Assignment: Set down the lines of the data exactly, starting at the first and stopping after the line containing "path belong to?**".

[Opening Data records section]
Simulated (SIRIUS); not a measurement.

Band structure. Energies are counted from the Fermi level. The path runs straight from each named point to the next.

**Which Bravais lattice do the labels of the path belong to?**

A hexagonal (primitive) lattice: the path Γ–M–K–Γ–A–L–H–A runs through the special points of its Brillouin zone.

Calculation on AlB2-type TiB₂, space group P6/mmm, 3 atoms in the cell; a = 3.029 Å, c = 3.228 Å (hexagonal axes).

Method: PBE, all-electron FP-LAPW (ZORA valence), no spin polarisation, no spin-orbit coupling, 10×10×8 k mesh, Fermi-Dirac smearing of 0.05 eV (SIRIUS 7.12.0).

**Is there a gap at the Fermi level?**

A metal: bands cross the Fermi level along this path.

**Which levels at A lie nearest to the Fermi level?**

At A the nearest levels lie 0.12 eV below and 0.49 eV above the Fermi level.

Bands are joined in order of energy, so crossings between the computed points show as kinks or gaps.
[Closing Data records section]

Response:
Simulated (SIRIUS); not a measurement.

Band structure. Energies are counted from the Fermi level. The path runs straight from each named point to the next.

**Which Bravais lattice do the labels of the path belong to?**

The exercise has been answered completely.